▸ **Supplied information**:
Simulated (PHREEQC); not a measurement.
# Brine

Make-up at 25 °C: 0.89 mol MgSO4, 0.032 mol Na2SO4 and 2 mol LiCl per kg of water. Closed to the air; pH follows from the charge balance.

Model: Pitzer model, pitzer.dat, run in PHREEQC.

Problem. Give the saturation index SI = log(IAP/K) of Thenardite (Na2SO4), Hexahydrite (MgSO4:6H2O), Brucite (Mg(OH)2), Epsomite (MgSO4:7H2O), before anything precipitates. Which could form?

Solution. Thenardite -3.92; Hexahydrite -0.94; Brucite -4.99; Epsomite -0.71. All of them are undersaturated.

▸ **Assignment**:
An exact copy of every entry is required.

▸ **Expected answer**:
Simulated (PHREEQC); not a measurement.
# Brine

Make-up at 25 °C: 0.89 mol MgSO4, 0.032 mol Na2SO4 and 2 mol LiCl per kg of water. Closed to the air; pH follows from the charge balance.

Model: Pitzer model, pitzer.dat, run in PHREEQC.

Problem. Give the saturation index SI = log(IAP/K) of Thenardite (Na2SO4), Hexahydrite (MgSO4:6H2O), Brucite (Mg(OH)2), Epsomite (MgSO4:7H2O), before anything precipitates. Which could form?

Solution. Thenardite -3.92; Hexahydrite -0.94; Brucite -4.99; Epsomite -0.71. All of them are undersaturated.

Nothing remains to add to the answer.